Work order => Copy the lines below verbatim. Begin with the first and end with the line containing "and most positive?**".

Study material =>
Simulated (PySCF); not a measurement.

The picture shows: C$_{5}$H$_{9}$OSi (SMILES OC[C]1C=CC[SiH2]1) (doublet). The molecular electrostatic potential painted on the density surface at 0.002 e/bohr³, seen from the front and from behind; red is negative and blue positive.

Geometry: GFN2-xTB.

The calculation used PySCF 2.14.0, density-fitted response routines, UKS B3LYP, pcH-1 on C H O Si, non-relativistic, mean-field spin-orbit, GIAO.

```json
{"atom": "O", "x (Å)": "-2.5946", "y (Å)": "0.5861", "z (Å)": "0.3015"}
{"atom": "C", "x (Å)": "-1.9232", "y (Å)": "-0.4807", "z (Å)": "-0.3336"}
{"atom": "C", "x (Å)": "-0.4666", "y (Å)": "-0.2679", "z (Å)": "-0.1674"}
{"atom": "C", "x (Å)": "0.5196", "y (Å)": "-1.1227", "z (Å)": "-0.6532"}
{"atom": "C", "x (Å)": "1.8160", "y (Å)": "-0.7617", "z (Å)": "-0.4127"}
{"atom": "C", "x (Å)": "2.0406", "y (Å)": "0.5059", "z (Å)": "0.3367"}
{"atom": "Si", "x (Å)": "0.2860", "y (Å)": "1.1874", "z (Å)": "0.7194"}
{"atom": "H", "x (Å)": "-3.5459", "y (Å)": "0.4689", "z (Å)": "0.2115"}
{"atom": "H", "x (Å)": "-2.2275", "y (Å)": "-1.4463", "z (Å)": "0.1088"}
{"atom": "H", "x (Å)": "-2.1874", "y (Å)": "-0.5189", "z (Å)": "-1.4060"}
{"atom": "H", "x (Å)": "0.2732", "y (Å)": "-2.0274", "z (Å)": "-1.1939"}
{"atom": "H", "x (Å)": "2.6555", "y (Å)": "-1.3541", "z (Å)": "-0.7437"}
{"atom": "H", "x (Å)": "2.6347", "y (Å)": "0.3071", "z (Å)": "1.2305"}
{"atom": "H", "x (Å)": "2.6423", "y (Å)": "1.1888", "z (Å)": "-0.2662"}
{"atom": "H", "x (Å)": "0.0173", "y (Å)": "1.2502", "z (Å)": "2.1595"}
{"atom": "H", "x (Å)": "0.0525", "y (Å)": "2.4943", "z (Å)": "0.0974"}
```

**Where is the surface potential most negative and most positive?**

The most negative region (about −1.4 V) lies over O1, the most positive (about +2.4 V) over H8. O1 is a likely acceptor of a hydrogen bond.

Exercise answer =>
Simulated (PySCF); not a measurement.

The picture shows: C$_{5}$H$_{9}$OSi (SMILES OC[C]1C=CC[SiH2]1) (doublet). The molecular electrostatic potential painted on the density surface at 0.002 e/bohr³, seen from the front and from behind; red is negative and blue positive.

Geometry: GFN2-xTB.

The calculation used PySCF 2.14.0, density-fitted response routines, UKS B3LYP, pcH-1 on C H O Si, non-relativistic, mean-field spin-orbit, GIAO.

```json
{"atom": "O", "x (Å)": "-2.5946", "y (Å)": "0.5861", "z (Å)": "0.3015"}
{"atom": "C", "x (Å)": "-1.9232", "y (Å)": "-0.4807", "z (Å)": "-0.3336"}
{"atom": "C", "x (Å)": "-0.4666", "y (Å)": "-0.2679", "z (Å)": "-0.1674"}
{"atom": "C", "x (Å)": "0.5196", "y (Å)": "-1.1227", "z (Å)": "-0.6532"}
{"atom": "C", "x (Å)": "1.8160", "y (Å)": "-0.7617", "z (Å)": "-0.4127"}
{"atom": "C", "x (Å)": "2.0406", "y (Å)": "0.5059", "z (Å)": "0.3367"}
{"atom": "Si", "x (Å)": "0.2860", "y (Å)": "1.1874", "z (Å)": "0.7194"}
{"atom": "H", "x (Å)": "-3.5459", "y (Å)": "0.4689", "z (Å)": "0.2115"}
{"atom": "H", "x (Å)": "-2.2275", "y (Å)": "-1.4463", "z (Å)": "0.1088"}
{"atom": "H", "x (Å)": "-2.1874", "y (Å)": "-0.5189", "z (Å)": "-1.4060"}
{"atom": "H", "x (Å)": "0.2732", "y (Å)": "-2.0274", "z (Å)": "-1.1939"}
{"atom": "H", "x (Å)": "2.6555", "y (Å)": "-1.3541", "z (Å)": "-0.7437"}
{"atom": "H", "x (Å)": "2.6347", "y (Å)": "0.3071", "z (Å)": "1.2305"}
{"atom": "H", "x (Å)": "2.6423", "y (Å)": "1.1888", "z (Å)": "-0.2662"}
{"atom": "H", "x (Å)": "0.0173", "y (Å)": "1.2502", "z (Å)": "2.1595"}
{"atom": "H", "x (Å)": "0.0525", "y (Å)": "2.4943", "z (Å)": "0.0974"}
```

**Where is the surface potential most negative and most positive?**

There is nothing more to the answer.